■ TASK ITEM: Below are some records; retype all of them exactly.

### DATA LISTING
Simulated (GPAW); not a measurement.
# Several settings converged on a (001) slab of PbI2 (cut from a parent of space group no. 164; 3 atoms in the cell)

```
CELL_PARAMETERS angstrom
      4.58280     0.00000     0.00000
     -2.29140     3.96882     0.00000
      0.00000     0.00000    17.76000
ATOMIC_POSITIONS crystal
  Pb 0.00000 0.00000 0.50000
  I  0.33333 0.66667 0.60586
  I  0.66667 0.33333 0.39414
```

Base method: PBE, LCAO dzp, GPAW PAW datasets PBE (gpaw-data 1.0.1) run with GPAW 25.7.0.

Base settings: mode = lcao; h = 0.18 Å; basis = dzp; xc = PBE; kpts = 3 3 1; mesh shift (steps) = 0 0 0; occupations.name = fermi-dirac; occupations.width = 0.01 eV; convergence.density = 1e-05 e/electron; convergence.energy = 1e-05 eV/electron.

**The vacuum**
######

■ WRITTEN REPLY:
Simulated (GPAW); not a measurement.
# Several settings converged on a (001) slab of PbI2 (cut from a parent of space group no. 164; 3 atoms in the cell)

```
CELL_PARAMETERS angstrom
      4.58280     0.00000     0.00000
     -2.29140     3.96882     0.00000
      0.00000     0.00000    17.76000
ATOMIC_POSITIONS crystal
  Pb 0.00000 0.00000 0.50000
  I  0.33333 0.66667 0.60586
  I  0.66667 0.33333 0.39414
```

Base method: PBE, LCAO dzp, GPAW PAW datasets PBE (gpaw-data 1.0.1) run with GPAW 25.7.0.

Base settings: mode = lcao; h = 0.18 Å; basis = dzp; xc = PBE; kpts = 3 3 1; mesh shift (steps) = 0 0 0; occupations.name = fermi-dirac; occupations.width = 0.01 eV; convergence.density = 1e-05 e/electron; convergence.energy = 1e-05 eV/electron.

**The vacuum**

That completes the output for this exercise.